________________

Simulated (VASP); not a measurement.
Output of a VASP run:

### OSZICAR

________________

WORK INSTRUCTION = Without leaving anything out, transcribe the records above exactly.

RESULT =
Simulated (VASP); not a measurement.
Output of a VASP run:

### OSZICAR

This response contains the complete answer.